(Beginning of Information)

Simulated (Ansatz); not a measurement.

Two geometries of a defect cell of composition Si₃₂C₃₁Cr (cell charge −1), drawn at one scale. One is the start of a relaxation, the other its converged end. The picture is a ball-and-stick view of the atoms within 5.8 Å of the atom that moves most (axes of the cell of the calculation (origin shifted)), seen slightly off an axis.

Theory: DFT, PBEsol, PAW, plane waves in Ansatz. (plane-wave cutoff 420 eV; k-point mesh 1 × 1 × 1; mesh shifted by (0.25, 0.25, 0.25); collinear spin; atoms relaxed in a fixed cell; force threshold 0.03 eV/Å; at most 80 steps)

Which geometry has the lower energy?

(End of Information)

• Activity
Reproduce verbatim the lines above, from the line with "Two geometries of" through the line with "Theory: DFT, PBEsol, PAW, plane".

• Task solution
Two geometries of a defect cell of composition Si₃₂C₃₁Cr (cell charge −1), drawn at one scale. One is the start of a relaxation, the other its converged end. The picture is a ball-and-stick view of the atoms within 5.8 Å of the atom that moves most (axes of the cell of the calculation (origin shifted)), seen slightly off an axis.

Theory: DFT, PBEsol, PAW, plane waves in Ansatz. (plane-wave cutoff 420 eV; k-point mesh 1 × 1 × 1; mesh shifted by (0.25, 0.25, 0.25); collinear spin; atoms relaxed in a fixed cell; force threshold 0.03 eV/Å; at most 80 steps)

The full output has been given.